*** GIVEN ENTRIES Section Begins ***

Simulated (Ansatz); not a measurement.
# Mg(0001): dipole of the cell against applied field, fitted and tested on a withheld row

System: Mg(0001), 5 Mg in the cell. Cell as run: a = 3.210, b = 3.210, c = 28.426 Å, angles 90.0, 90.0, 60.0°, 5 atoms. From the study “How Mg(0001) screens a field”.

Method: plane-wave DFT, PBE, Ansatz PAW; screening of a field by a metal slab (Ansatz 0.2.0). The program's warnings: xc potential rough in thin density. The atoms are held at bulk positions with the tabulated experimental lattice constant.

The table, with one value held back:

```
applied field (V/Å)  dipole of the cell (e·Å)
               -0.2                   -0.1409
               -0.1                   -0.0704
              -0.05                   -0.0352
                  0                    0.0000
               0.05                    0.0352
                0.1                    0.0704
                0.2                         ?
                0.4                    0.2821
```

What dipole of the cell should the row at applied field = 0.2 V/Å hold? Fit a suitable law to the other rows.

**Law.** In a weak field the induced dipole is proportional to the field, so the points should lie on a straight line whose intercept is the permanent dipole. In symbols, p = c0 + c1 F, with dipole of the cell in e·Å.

*** GIVEN ENTRIES Section Ends ***

• **REQUIREMENT**:
Keeping every word as it is, repeat all of the records.

• **TASK RESPONSE**:
Simulated (Ansatz); not a measurement.
# Mg(0001): dipole of the cell against applied field, fitted and tested on a withheld row

System: Mg(0001), 5 Mg in the cell. Cell as run: a = 3.210, b = 3.210, c = 28.426 Å, angles 90.0, 90.0, 60.0°, 5 atoms. From the study “How Mg(0001) screens a field”.

Method: plane-wave DFT, PBE, Ansatz PAW; screening of a field by a metal slab (Ansatz 0.2.0). The program's warnings: xc potential rough in thin density. The atoms are held at bulk positions with the tabulated experimental lattice constant.

The table, with one value held back:

```
applied field (V/Å)  dipole of the cell (e·Å)
               -0.2                   -0.1409
               -0.1                   -0.0704
              -0.05                   -0.0352
                  0                    0.0000
               0.05                    0.0352
                0.1                    0.0704
                0.2                         ?
                0.4                    0.2821
```

What dipole of the cell should the row at applied field = 0.2 V/Å hold? Fit a suitable law to the other rows.

**Law.** In a weak field the induced dipole is proportional to the field, so the points should lie on a straight line whose intercept is the permanent dipole. In symbols, p = c0 + c1 F, with dipole of the cell in e·Å.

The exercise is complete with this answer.